• ASSIGNED TASK: Output only the lines below from the one containing "- Energy extrapolated" to the one containing "- Spin: not polarised", exactly as written, both ends kept.

○ ○ ○ ○
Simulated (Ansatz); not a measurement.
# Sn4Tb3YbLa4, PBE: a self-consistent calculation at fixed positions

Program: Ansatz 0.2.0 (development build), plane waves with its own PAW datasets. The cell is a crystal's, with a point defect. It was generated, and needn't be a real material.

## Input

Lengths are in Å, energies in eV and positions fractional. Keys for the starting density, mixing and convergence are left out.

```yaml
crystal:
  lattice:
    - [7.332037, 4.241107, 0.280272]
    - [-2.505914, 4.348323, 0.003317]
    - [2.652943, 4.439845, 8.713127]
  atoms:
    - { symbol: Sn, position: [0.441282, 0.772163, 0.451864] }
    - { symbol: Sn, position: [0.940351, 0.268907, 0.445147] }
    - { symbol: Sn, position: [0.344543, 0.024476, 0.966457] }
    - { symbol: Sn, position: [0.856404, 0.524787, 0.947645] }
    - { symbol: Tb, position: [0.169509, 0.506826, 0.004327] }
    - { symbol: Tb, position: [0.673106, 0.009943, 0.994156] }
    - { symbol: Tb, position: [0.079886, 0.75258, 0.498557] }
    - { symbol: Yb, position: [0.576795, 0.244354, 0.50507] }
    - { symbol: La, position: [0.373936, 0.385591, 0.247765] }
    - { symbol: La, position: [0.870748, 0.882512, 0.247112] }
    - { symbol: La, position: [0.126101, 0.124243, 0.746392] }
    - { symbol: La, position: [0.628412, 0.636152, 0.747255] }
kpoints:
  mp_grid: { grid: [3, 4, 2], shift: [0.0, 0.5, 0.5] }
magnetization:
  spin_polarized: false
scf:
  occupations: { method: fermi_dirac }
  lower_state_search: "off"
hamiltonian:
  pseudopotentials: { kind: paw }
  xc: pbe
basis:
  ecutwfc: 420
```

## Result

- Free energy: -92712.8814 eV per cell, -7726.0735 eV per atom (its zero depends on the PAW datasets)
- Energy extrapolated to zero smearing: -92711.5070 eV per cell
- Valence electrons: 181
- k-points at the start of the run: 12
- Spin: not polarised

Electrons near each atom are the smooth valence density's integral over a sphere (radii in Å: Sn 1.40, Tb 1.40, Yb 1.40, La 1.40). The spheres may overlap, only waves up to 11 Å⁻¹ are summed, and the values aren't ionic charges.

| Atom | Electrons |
○ ○ ○ ○

• RESPONSE BOX:
- Energy extrapolated to zero smearing: -92711.5070 eV per cell
- Valence electrons: 181
- k-points at the start of the run: 12
- Spin: not polarised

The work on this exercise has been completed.